Work request —
Give back, exactly as written, the lines from the beginning of the listing through the one that contains "Output of a".

Extracted data —
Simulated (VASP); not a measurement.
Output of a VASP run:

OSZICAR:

Exercise answer —
Simulated (VASP); not a measurement.
Output of a VASP run:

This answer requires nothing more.